# [Task item]
Each line below must be printed again exactly.

# [Source information]
•••
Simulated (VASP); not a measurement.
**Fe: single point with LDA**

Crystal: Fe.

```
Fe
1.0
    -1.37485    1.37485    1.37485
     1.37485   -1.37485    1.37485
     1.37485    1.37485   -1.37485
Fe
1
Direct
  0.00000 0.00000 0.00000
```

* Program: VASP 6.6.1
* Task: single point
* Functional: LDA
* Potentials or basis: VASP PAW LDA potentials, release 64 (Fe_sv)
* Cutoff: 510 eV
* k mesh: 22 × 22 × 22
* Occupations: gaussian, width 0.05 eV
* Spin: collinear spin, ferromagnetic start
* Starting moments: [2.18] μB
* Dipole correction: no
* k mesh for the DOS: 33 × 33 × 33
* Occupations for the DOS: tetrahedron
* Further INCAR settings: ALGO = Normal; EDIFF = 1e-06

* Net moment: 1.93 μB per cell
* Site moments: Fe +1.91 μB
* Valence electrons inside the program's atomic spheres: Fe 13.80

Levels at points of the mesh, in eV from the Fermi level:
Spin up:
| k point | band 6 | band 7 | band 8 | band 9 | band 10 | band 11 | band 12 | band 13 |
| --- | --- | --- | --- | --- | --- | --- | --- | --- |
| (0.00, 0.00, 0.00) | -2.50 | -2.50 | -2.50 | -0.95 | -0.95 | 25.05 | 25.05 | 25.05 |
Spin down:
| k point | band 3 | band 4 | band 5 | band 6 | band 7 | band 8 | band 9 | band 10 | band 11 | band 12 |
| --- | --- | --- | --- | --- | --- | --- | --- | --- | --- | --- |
•••

# [Task response]
Simulated (VASP); not a measurement.
**Fe: single point with LDA**

Crystal: Fe.

```
Fe
1.0
    -1.37485    1.37485    1.37485
     1.37485   -1.37485    1.37485
     1.37485    1.37485   -1.37485
Fe
1
Direct
  0.00000 0.00000 0.00000
```

* Program: VASP 6.6.1
* Task: single point
* Functional: LDA
* Potentials or basis: VASP PAW LDA potentials, release 64 (Fe_sv)
* Cutoff: 510 eV
* k mesh: 22 × 22 × 22
* Occupations: gaussian, width 0.05 eV
* Spin: collinear spin, ferromagnetic start
* Starting moments: [2.18] μB
* Dipole correction: no
* k mesh for the DOS: 33 × 33 × 33
* Occupations for the DOS: tetrahedron
* Further INCAR settings: ALGO = Normal; EDIFF = 1e-06

* Net moment: 1.93 μB per cell
* Site moments: Fe +1.91 μB
* Valence electrons inside the program's atomic spheres: Fe 13.80

Levels at points of the mesh, in eV from the Fermi level:
Spin up:
| k point | band 6 | band 7 | band 8 | band 9 | band 10 | band 11 | band 12 | band 13 |
| --- | --- | --- | --- | --- | --- | --- | --- | --- |
| (0.00, 0.00, 0.00) | -2.50 | -2.50 | -2.50 | -0.95 | -0.95 | 25.05 | 25.05 | 25.05 |
Spin down:
| k point | band 3 | band 4 | band 5 | band 6 | band 7 | band 8 | band 9 | band 10 | band 11 | band 12 |
| --- | --- | --- | --- | --- | --- | --- | --- | --- | --- | --- |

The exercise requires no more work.